Brief
Starting with the first line and ending with the one that holds "All values are", retype the entries exactly.

++++++
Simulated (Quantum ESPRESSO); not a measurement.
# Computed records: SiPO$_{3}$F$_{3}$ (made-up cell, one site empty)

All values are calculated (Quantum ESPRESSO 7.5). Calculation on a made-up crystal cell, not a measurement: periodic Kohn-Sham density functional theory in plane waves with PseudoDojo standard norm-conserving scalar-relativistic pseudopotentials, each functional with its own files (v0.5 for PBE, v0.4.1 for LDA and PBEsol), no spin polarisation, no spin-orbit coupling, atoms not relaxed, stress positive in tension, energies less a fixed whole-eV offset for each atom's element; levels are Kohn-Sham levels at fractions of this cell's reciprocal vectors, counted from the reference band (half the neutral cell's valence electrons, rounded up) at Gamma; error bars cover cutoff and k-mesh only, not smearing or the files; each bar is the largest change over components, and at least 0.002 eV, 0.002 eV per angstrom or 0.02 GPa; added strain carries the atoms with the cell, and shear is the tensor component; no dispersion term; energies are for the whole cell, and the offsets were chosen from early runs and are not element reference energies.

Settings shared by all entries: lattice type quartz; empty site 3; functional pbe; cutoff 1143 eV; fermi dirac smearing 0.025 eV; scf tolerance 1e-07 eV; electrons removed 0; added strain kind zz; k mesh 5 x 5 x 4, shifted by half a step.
++++++

Expected answer
Simulated (Quantum ESPRESSO); not a measurement.
# Computed records: SiPO$_{3}$F$_{3}$ (made-up cell, one site empty)

All values are calculated (Quantum ESPRESSO 7.5). Calculation on a made-up crystal cell, not a measurement: periodic Kohn-Sham density functional theory in plane waves with PseudoDojo standard norm-conserving scalar-relativistic pseudopotentials, each functional with its own files (v0.5 for PBE, v0.4.1 for LDA and PBEsol), no spin polarisation, no spin-orbit coupling, atoms not relaxed, stress positive in tension, energies less a fixed whole-eV offset for each atom's element; levels are Kohn-Sham levels at fractions of this cell's reciprocal vectors, counted from the reference band (half the neutral cell's valence electrons, rounded up) at Gamma; error bars cover cutoff and k-mesh only, not smearing or the files; each bar is the largest change over components, and at least 0.002 eV, 0.002 eV per angstrom or 0.02 GPa; added strain carries the atoms with the cell, and shear is the tensor component; no dispersion term; energies are for the whole cell, and the offsets were chosen from early runs and are not element reference energies.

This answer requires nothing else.